BRIEF
When you write out the records, keep every line exactly as it is.

DATA LISTING
════════════════

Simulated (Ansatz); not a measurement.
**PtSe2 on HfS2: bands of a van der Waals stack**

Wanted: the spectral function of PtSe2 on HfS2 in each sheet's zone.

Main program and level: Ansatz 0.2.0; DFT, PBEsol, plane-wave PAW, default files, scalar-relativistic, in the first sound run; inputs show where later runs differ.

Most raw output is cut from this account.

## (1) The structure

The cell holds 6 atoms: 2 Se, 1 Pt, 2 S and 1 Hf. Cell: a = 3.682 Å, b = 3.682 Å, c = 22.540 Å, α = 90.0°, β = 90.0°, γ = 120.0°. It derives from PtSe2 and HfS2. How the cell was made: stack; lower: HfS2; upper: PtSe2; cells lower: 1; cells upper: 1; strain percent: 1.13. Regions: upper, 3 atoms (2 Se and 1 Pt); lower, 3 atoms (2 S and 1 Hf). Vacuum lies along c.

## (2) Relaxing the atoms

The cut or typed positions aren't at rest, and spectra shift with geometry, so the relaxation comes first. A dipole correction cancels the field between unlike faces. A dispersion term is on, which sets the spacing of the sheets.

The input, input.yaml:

════════════════

EXERCISE SOLUTION
Simulated (Ansatz); not a measurement.
**PtSe2 on HfS2: bands of a van der Waals stack**

Wanted: the spectral function of PtSe2 on HfS2 in each sheet's zone.

Main program and level: Ansatz 0.2.0; DFT, PBEsol, plane-wave PAW, default files, scalar-relativistic, in the first sound run; inputs show where later runs differ.

Most raw output is cut from this account.

## (1) The structure

The cell holds 6 atoms: 2 Se, 1 Pt, 2 S and 1 Hf. Cell: a = 3.682 Å, b = 3.682 Å, c = 22.540 Å, α = 90.0°, β = 90.0°, γ = 120.0°. It derives from PtSe2 and HfS2. How the cell was made: stack; lower: HfS2; upper: PtSe2; cells lower: 1; cells upper: 1; strain percent: 1.13. Regions: upper, 3 atoms (2 Se and 1 Pt); lower, 3 atoms (2 S and 1 Hf). Vacuum lies along c.

## (2) Relaxing the atoms

The cut or typed positions aren't at rest, and spectra shift with geometry, so the relaxation comes first. A dipole correction cancels the field between unlike faces. A dispersion term is on, which sets the spacing of the sheets.

The input, input.yaml:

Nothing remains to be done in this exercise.